- - - - - - -

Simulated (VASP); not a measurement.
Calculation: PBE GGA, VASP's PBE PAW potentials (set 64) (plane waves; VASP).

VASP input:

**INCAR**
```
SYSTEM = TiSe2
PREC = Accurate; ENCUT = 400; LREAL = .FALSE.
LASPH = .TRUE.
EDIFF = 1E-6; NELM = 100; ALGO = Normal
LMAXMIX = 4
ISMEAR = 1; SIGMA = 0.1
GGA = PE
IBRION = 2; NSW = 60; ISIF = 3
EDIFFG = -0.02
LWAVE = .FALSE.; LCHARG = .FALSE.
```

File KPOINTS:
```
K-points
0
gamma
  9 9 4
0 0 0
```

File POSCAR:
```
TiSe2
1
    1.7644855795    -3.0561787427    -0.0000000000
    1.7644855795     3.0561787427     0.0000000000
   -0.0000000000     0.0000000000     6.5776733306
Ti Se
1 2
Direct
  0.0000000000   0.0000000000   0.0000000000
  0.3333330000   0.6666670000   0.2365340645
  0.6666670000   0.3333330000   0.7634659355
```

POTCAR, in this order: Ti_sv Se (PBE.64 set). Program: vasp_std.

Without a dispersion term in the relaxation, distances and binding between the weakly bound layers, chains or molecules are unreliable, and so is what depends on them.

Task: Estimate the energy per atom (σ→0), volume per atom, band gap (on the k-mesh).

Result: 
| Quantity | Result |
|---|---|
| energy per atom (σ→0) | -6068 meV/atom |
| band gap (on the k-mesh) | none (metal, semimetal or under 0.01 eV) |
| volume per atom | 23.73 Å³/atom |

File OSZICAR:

- - - - - - -

• Work request: Repeat the material above in full, quoting it exactly.

• Written reply:
Simulated (VASP); not a measurement.
Calculation: PBE GGA, VASP's PBE PAW potentials (set 64) (plane waves; VASP).

VASP input:

**INCAR**
```
SYSTEM = TiSe2
PREC = Accurate; ENCUT = 400; LREAL = .FALSE.
LASPH = .TRUE.
EDIFF = 1E-6; NELM = 100; ALGO = Normal
LMAXMIX = 4
ISMEAR = 1; SIGMA = 0.1
GGA = PE
IBRION = 2; NSW = 60; ISIF = 3
EDIFFG = -0.02
LWAVE = .FALSE.; LCHARG = .FALSE.
```

File KPOINTS:
```
K-points
0
gamma
  9 9 4
0 0 0
```

File POSCAR:
```
TiSe2
1
    1.7644855795    -3.0561787427    -0.0000000000
    1.7644855795     3.0561787427     0.0000000000
   -0.0000000000     0.0000000000     6.5776733306
Ti Se
1 2
Direct
  0.0000000000   0.0000000000   0.0000000000
  0.3333330000   0.6666670000   0.2365340645
  0.6666670000   0.3333330000   0.7634659355
```

POTCAR, in this order: Ti_sv Se (PBE.64 set). Program: vasp_std.

Without a dispersion term in the relaxation, distances and binding between the weakly bound layers, chains or molecules are unreliable, and so is what depends on them.

Task: Estimate the energy per atom (σ→0), volume per atom, band gap (on the k-mesh).

Result: 
| Quantity | Result |
|---|---|
| energy per atom (σ→0) | -6068 meV/atom |
| band gap (on the k-mesh) | none (metal, semimetal or under 0.01 eV) |
| volume per atom | 23.73 Å³/atom |

File OSZICAR:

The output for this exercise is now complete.